(Requirement) After the line containing "Fig. 1: The", write nothing more; before it, reproduce every line of the material below exactly, starting with the first.

►
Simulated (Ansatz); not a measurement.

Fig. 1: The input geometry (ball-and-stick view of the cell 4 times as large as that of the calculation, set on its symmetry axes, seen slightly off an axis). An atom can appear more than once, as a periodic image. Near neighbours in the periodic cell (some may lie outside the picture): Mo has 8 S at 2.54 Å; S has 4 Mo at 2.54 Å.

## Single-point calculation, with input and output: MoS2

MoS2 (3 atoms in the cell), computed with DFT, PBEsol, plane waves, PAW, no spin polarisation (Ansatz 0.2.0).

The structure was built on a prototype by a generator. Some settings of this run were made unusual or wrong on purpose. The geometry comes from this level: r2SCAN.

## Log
◄

(Response)
Simulated (Ansatz); not a measurement.

Fig. 1: The input geometry (ball-and-stick view of the cell 4 times as large as that of the calculation, set on its symmetry axes, seen slightly off an axis). An atom can appear more than once, as a periodic image. Near neighbours in the periodic cell (some may lie outside the picture): Mo has 8 S at 2.54 Å; S has 4 Mo at 2.54 Å.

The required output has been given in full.